=======

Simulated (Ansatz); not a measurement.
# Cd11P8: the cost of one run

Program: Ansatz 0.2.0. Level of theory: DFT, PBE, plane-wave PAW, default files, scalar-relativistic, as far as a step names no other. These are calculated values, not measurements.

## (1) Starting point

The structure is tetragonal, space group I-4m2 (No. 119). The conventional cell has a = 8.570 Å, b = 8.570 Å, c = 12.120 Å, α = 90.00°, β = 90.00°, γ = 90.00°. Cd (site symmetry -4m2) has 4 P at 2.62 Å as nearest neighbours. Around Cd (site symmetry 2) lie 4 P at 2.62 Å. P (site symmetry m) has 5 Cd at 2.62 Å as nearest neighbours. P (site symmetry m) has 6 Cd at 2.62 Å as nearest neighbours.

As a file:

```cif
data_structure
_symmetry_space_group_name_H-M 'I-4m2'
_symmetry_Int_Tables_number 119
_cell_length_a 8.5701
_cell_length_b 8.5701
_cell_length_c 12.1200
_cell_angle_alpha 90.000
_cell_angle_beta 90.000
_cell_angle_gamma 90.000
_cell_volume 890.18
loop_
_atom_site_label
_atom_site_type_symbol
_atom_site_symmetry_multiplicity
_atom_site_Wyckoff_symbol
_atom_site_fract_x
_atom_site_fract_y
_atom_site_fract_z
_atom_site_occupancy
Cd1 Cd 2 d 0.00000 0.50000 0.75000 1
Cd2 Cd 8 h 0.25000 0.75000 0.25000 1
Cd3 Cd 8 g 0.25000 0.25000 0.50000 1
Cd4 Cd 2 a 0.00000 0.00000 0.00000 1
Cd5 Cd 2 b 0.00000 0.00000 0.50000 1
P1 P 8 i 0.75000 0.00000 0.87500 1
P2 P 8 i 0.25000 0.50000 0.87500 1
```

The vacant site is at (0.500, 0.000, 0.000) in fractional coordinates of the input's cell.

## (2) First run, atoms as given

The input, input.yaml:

=======

ASSIGNED TASK:
Copy the entries word for word. Start at the first line and end with the line containing "## (2) First run, atoms as given".

PROBLEM SOLUTION:
Simulated (Ansatz); not a measurement.
# Cd11P8: the cost of one run

Program: Ansatz 0.2.0. Level of theory: DFT, PBE, plane-wave PAW, default files, scalar-relativistic, as far as a step names no other. These are calculated values, not measurements.

## (1) Starting point

The structure is tetragonal, space group I-4m2 (No. 119). The conventional cell has a = 8.570 Å, b = 8.570 Å, c = 12.120 Å, α = 90.00°, β = 90.00°, γ = 90.00°. Cd (site symmetry -4m2) has 4 P at 2.62 Å as nearest neighbours. Around Cd (site symmetry 2) lie 4 P at 2.62 Å. P (site symmetry m) has 5 Cd at 2.62 Å as nearest neighbours. P (site symmetry m) has 6 Cd at 2.62 Å as nearest neighbours.

As a file:

```cif
data_structure
_symmetry_space_group_name_H-M 'I-4m2'
_symmetry_Int_Tables_number 119
_cell_length_a 8.5701
_cell_length_b 8.5701
_cell_length_c 12.1200
_cell_angle_alpha 90.000
_cell_angle_beta 90.000
_cell_angle_gamma 90.000
_cell_volume 890.18
loop_
_atom_site_label
_atom_site_type_symbol
_atom_site_symmetry_multiplicity
_atom_site_Wyckoff_symbol
_atom_site_fract_x
_atom_site_fract_y
_atom_site_fract_z
_atom_site_occupancy
Cd1 Cd 2 d 0.00000 0.50000 0.75000 1
Cd2 Cd 8 h 0.25000 0.75000 0.25000 1
Cd3 Cd 8 g 0.25000 0.25000 0.50000 1
Cd4 Cd 2 a 0.00000 0.00000 0.00000 1
Cd5 Cd 2 b 0.00000 0.00000 0.50000 1
P1 P 8 i 0.75000 0.00000 0.87500 1
P2 P 8 i 0.25000 0.50000 0.87500 1
```

The vacant site is at (0.500, 0.000, 0.000) in fractional coordinates of the input's cell.

## (2) First run, atoms as given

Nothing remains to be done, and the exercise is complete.